——————

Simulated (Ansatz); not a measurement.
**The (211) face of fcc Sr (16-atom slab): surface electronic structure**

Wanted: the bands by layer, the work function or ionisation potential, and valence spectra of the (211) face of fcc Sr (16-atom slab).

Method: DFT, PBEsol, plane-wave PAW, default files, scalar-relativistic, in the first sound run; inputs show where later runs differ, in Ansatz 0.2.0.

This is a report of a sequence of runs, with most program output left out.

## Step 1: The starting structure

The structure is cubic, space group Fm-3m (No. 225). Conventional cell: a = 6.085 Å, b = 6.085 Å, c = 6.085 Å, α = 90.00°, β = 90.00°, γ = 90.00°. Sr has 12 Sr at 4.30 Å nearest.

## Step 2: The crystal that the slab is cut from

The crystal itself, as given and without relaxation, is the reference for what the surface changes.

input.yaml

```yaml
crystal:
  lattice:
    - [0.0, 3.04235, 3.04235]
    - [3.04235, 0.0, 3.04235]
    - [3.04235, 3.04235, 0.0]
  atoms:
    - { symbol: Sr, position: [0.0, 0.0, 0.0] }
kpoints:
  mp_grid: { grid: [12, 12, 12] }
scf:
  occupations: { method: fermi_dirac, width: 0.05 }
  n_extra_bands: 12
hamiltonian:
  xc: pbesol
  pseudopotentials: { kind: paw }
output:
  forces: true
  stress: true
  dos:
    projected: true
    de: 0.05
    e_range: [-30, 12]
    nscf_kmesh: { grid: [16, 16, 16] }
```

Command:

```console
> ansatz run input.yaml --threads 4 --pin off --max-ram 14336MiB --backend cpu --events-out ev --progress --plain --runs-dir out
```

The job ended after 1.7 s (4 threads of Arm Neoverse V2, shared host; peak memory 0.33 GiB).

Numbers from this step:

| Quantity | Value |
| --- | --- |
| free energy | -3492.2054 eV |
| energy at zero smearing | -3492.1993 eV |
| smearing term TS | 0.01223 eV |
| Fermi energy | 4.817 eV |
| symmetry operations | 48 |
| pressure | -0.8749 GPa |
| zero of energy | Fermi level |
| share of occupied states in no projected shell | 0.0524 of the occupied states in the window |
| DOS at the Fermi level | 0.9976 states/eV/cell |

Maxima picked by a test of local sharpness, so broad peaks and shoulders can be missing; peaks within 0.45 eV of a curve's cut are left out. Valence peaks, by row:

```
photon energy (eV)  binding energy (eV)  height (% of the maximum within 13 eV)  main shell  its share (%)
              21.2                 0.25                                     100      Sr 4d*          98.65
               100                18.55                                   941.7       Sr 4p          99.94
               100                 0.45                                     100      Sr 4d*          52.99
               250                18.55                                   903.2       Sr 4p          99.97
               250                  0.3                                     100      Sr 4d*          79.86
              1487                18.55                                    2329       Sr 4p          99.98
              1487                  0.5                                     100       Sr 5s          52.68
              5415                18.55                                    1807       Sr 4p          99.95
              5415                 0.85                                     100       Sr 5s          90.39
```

——————

Restate, please, word for word the span of records running from the first line to the line bearing "Method: DFT, PBEsol, plane-wave", both included, and nothing outside it.

Simulated (Ansatz); not a measurement.
**The (211) face of fcc Sr (16-atom slab): surface electronic structure**

Wanted: the bands by layer, the work function or ionisation potential, and valence spectra of the (211) face of fcc Sr (16-atom slab).

Method: DFT, PBEsol, plane-wave PAW, default files, scalar-relativistic, in the first sound run; inputs show where later runs differ, in Ansatz 0.2.0.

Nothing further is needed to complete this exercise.